• _PROVIDED MATERIAL_:
========================================================================
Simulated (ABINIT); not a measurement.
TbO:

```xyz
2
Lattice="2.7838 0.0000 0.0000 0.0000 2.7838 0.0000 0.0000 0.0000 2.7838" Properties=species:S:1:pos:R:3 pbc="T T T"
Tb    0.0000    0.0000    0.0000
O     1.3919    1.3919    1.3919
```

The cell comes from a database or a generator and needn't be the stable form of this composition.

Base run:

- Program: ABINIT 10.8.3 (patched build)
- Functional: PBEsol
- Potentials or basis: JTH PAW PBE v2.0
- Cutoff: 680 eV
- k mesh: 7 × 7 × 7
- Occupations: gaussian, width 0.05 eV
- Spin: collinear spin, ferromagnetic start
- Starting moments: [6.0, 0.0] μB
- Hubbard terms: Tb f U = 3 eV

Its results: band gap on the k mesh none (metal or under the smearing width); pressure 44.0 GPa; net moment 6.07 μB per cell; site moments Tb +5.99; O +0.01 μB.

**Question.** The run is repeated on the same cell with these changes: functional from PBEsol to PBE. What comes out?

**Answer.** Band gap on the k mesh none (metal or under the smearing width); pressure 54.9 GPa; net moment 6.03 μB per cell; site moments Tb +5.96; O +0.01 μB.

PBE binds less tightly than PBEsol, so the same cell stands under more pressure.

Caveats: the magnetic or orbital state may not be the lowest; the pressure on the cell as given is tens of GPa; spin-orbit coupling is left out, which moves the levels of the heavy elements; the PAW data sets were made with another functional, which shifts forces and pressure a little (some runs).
========================================================================

Going back to the entries above, set down exactly the lines that begin at the one with "- Program: ABINIT 10.8.3 (patched build)" and end at the one with "PBE binds less", both included, and nothing else.

- Program: ABINIT 10.8.3 (patched build)
- Functional: PBEsol
- Potentials or basis: JTH PAW PBE v2.0
- Cutoff: 680 eV
- k mesh: 7 × 7 × 7
- Occupations: gaussian, width 0.05 eV
- Spin: collinear spin, ferromagnetic start
- Starting moments: [6.0, 0.0] μB
- Hubbard terms: Tb f U = 3 eV

Its results: band gap on the k mesh none (metal or under the smearing width); pressure 44.0 GPa; net moment 6.07 μB per cell; site moments Tb +5.99; O +0.01 μB.

**Question.** The run is repeated on the same cell with these changes: functional from PBEsol to PBE. What comes out?

**Answer.** Band gap on the k mesh none (metal or under the smearing width); pressure 54.9 GPa; net moment 6.03 μB per cell; site moments Tb +5.96; O +0.01 μB.

PBE binds less tightly than PBEsol, so the same cell stands under more pressure.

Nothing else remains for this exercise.